◆ Task item
When you reach the line with "Spheres-only drawing of" in the listing below, transcribe it and each line after it up to and including the line with "Where the cell", exactly and with nothing else.

▼

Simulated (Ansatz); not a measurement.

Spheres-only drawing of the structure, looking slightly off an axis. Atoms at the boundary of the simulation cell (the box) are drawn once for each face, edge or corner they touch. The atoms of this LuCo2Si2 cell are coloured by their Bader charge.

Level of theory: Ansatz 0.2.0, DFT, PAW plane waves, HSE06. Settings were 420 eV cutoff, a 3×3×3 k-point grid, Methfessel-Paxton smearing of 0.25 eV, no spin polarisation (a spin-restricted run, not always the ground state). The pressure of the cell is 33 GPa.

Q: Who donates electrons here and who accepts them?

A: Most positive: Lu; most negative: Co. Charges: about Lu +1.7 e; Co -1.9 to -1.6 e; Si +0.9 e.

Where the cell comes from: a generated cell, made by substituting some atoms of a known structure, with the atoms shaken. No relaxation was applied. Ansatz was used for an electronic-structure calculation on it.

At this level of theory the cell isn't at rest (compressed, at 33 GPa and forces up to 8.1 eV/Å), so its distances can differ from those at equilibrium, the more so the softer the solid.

▲

◆ Exercise solution
Spheres-only drawing of the structure, looking slightly off an axis. Atoms at the boundary of the simulation cell (the box) are drawn once for each face, edge or corner they touch. The atoms of this LuCo2Si2 cell are coloured by their Bader charge.

Level of theory: Ansatz 0.2.0, DFT, PAW plane waves, HSE06. Settings were 420 eV cutoff, a 3×3×3 k-point grid, Methfessel-Paxton smearing of 0.25 eV, no spin polarisation (a spin-restricted run, not always the ground state). The pressure of the cell is 33 GPa.

Q: Who donates electrons here and who accepts them?

A: Most positive: Lu; most negative: Co. Charges: about Lu +1.7 e; Co -1.9 to -1.6 e; Si +0.9 e.

Where the cell comes from: a generated cell, made by substituting some atoms of a known structure, with the atoms shaken. No relaxation was applied. Ansatz was used for an electronic-structure calculation on it.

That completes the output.